Work instruction:
Can you quote the records below in full, word for word?

Entries provided:
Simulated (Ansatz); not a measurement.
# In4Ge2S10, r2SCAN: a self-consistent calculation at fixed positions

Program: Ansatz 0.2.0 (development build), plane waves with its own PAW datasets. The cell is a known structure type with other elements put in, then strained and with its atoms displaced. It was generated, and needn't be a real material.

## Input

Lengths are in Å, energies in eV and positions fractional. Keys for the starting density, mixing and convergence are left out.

Your response:
Simulated (Ansatz); not a measurement.
# In4Ge2S10, r2SCAN: a self-consistent calculation at fixed positions

Program: Ansatz 0.2.0 (development build), plane waves with its own PAW datasets. The cell is a known structure type with other elements put in, then strained and with its atoms displaced. It was generated, and needn't be a real material.

## Input

Lengths are in Å, energies in eV and positions fractional. Keys for the starting density, mixing and convergence are left out.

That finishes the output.